> [WORK TASK]: Each line in the records below, from the one that contains "It converged after 54 SCF iterations." to the one that contains "Problem. Which change", should be reproduced exactly, the first and last included.

> [DATA LISTING]:
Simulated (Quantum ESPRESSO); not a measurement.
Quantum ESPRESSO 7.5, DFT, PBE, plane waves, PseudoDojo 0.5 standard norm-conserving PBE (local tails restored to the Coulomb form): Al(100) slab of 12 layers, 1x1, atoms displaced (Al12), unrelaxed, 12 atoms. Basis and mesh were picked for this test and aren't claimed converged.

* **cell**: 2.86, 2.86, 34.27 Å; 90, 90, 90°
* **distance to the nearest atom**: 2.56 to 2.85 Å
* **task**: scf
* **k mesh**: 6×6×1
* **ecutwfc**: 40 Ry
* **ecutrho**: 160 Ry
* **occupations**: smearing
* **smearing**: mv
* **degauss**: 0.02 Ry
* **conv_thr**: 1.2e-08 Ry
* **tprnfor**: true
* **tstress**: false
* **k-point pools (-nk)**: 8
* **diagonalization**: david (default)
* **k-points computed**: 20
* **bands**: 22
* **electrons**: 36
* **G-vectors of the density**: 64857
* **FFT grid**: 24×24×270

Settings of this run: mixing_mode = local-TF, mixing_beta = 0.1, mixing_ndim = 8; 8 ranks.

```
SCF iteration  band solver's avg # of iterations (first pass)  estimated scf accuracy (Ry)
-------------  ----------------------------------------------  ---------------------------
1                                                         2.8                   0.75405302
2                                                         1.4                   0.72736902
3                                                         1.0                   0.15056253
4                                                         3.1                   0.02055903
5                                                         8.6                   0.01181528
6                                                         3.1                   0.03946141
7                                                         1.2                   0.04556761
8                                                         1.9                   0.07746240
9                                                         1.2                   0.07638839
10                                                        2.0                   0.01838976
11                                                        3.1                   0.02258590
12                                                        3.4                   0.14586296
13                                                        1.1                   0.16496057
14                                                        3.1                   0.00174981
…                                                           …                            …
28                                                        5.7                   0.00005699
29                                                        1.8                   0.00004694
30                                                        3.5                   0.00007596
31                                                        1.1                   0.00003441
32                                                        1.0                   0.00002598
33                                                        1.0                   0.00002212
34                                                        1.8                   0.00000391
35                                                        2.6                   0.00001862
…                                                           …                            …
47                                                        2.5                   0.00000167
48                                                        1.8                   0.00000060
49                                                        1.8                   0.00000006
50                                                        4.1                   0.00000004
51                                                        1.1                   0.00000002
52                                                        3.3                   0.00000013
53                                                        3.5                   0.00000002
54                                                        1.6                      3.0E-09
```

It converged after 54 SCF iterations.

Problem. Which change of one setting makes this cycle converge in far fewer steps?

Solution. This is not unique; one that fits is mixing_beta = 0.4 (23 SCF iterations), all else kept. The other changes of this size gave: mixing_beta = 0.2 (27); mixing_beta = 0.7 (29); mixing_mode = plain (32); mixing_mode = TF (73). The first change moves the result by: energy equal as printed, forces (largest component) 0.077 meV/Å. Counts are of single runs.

> [YOUR SOLUTION]:
It converged after 54 SCF iterations.

Problem. Which change of one setting makes this cycle converge in far fewer steps?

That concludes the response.